* ACTION ITEM
Transcribe each entry so that it matches the original exactly.

[DATA EXCERPTS — start]

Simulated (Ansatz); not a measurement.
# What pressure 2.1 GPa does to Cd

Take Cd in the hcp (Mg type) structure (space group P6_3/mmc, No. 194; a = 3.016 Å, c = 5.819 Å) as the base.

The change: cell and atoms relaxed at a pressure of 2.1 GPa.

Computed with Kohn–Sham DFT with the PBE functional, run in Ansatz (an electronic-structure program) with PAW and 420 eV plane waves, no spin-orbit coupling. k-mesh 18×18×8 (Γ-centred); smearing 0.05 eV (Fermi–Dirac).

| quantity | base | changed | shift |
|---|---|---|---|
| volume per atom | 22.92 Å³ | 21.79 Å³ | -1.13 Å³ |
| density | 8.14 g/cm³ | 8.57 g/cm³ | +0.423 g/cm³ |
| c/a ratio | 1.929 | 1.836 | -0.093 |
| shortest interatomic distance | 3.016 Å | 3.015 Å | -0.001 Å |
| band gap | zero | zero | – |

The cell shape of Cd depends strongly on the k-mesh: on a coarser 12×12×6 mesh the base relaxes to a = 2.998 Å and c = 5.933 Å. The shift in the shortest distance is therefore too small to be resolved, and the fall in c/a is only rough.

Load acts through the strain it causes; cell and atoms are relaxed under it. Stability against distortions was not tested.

[DATA EXCERPTS — finish]

* TASK OUTPUT
Simulated (Ansatz); not a measurement.
# What pressure 2.1 GPa does to Cd

Take Cd in the hcp (Mg type) structure (space group P6_3/mmc, No. 194; a = 3.016 Å, c = 5.819 Å) as the base.

The change: cell and atoms relaxed at a pressure of 2.1 GPa.

Computed with Kohn–Sham DFT with the PBE functional, run in Ansatz (an electronic-structure program) with PAW and 420 eV plane waves, no spin-orbit coupling. k-mesh 18×18×8 (Γ-centred); smearing 0.05 eV (Fermi–Dirac).

| quantity | base | changed | shift |
|---|---|---|---|
| volume per atom | 22.92 Å³ | 21.79 Å³ | -1.13 Å³ |
| density | 8.14 g/cm³ | 8.57 g/cm³ | +0.423 g/cm³ |
| c/a ratio | 1.929 | 1.836 | -0.093 |
| shortest interatomic distance | 3.016 Å | 3.015 Å | -0.001 Å |
| band gap | zero | zero | – |

The cell shape of Cd depends strongly on the k-mesh: on a coarser 12×12×6 mesh the base relaxes to a = 2.998 Å and c = 5.933 Å. The shift in the shortest distance is therefore too small to be resolved, and the fall in c/a is only rough.

Load acts through the strain it causes; cell and atoms are relaxed under it. Stability against distortions was not tested.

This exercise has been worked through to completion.